Requirement: Output all of the entries beneath, exactly as written.

★ ★ ★

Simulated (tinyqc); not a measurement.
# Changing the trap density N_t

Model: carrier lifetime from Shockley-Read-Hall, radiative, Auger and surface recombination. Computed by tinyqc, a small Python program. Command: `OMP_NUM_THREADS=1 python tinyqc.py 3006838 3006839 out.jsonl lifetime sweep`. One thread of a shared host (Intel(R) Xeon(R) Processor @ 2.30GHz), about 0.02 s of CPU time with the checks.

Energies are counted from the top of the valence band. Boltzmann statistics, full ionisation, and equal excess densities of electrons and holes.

★ ★ ★

Task output:
Simulated (tinyqc); not a measurement.
# Changing the trap density N_t

Model: carrier lifetime from Shockley-Read-Hall, radiative, Auger and surface recombination. Computed by tinyqc, a small Python program. Command: `OMP_NUM_THREADS=1 python tinyqc.py 3006838 3006839 out.jsonl lifetime sweep`. One thread of a shared host (Intel(R) Xeon(R) Processor @ 2.30GHz), about 0.02 s of CPU time with the checks.

Energies are counted from the top of the valence band. Boltzmann statistics, full ionisation, and equal excess densities of electrons and holes.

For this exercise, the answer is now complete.